=== Data listing ===

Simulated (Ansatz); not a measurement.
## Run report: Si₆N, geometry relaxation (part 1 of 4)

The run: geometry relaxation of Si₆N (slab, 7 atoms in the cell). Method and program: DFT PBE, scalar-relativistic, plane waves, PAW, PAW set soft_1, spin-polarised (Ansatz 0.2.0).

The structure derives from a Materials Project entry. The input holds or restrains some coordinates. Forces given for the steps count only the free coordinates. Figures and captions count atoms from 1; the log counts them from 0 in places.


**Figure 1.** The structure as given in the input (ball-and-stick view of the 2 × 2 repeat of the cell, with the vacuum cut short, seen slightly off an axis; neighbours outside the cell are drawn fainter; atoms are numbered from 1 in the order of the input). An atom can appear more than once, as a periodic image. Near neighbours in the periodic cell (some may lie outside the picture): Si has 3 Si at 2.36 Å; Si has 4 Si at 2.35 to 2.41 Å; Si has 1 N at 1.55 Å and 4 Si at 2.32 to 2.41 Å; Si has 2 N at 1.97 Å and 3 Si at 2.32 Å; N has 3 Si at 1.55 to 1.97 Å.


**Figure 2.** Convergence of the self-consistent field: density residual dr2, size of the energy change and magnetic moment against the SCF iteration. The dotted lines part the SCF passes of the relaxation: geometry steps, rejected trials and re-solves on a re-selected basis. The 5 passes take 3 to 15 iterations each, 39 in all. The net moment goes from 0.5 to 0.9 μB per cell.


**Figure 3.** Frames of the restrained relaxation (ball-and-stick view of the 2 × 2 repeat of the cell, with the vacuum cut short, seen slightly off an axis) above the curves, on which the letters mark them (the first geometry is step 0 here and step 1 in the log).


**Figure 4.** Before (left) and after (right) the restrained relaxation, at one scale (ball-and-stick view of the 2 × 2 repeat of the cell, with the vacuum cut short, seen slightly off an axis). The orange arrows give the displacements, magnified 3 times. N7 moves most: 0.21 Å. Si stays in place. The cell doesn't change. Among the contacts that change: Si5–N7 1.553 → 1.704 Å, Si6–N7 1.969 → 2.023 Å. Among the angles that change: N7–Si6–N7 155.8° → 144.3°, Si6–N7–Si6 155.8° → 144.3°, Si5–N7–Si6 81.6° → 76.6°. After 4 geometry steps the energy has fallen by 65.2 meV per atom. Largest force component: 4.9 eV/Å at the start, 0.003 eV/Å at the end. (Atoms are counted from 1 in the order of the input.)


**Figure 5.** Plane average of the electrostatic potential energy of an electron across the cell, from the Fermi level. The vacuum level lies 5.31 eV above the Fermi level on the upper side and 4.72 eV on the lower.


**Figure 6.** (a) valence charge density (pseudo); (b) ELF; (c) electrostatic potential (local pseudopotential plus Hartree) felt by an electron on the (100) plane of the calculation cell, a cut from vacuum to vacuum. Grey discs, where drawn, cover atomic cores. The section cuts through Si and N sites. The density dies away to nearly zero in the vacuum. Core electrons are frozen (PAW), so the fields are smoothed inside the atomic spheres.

===

— Work task —
Give back the listing exactly, please, from its first line to the line containing "in the log).", inclusive, and nothing past that line.

— Exercise result —
Simulated (Ansatz); not a measurement.
## Run report: Si₆N, geometry relaxation (part 1 of 4)

The run: geometry relaxation of Si₆N (slab, 7 atoms in the cell). Method and program: DFT PBE, scalar-relativistic, plane waves, PAW, PAW set soft_1, spin-polarised (Ansatz 0.2.0).

The structure derives from a Materials Project entry. The input holds or restrains some coordinates. Forces given for the steps count only the free coordinates. Figures and captions count atoms from 1; the log counts them from 0 in places.


**Figure 1.** The structure as given in the input (ball-and-stick view of the 2 × 2 repeat of the cell, with the vacuum cut short, seen slightly off an axis; neighbours outside the cell are drawn fainter; atoms are numbered from 1 in the order of the input). An atom can appear more than once, as a periodic image. Near neighbours in the periodic cell (some may lie outside the picture): Si has 3 Si at 2.36 Å; Si has 4 Si at 2.35 to 2.41 Å; Si has 1 N at 1.55 Å and 4 Si at 2.32 to 2.41 Å; Si has 2 N at 1.97 Å and 3 Si at 2.32 Å; N has 3 Si at 1.55 to 1.97 Å.


**Figure 2.** Convergence of the self-consistent field: density residual dr2, size of the energy change and magnetic moment against the SCF iteration. The dotted lines part the SCF passes of the relaxation: geometry steps, rejected trials and re-solves on a re-selected basis. The 5 passes take 3 to 15 iterations each, 39 in all. The net moment goes from 0.5 to 0.9 μB per cell.


**Figure 3.** Frames of the restrained relaxation (ball-and-stick view of the 2 × 2 repeat of the cell, with the vacuum cut short, seen slightly off an axis) above the curves, on which the letters mark them (the first geometry is step 0 here and step 1 in the log).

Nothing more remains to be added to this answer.